→ Activity: Only the lines below between the ones containing "crystal as given**" and "The cell comes", inclusive, are to be reproduced, each exactly as it stands.

→ Data shown:
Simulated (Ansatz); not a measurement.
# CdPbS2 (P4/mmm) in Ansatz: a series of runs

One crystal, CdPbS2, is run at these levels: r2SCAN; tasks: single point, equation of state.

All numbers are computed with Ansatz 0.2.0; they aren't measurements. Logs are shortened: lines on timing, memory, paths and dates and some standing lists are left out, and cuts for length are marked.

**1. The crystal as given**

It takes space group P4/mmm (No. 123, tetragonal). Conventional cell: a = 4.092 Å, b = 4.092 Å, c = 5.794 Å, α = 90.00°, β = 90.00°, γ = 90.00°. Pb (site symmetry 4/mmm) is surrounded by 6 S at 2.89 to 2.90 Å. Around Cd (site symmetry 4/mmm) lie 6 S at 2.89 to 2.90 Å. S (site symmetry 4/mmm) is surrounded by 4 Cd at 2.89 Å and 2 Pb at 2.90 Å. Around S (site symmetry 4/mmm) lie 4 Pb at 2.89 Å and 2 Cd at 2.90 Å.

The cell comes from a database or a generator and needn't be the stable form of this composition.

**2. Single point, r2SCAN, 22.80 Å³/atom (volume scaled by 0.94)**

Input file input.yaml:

→ Task result:
**1. The crystal as given**

It takes space group P4/mmm (No. 123, tetragonal). Conventional cell: a = 4.092 Å, b = 4.092 Å, c = 5.794 Å, α = 90.00°, β = 90.00°, γ = 90.00°. Pb (site symmetry 4/mmm) is surrounded by 6 S at 2.89 to 2.90 Å. Around Cd (site symmetry 4/mmm) lie 6 S at 2.89 to 2.90 Å. S (site symmetry 4/mmm) is surrounded by 4 Cd at 2.89 Å and 2 Pb at 2.90 Å. Around S (site symmetry 4/mmm) lie 4 Pb at 2.89 Å and 2 Cd at 2.90 Å.

The cell comes from a database or a generator and needn't be the stable form of this composition.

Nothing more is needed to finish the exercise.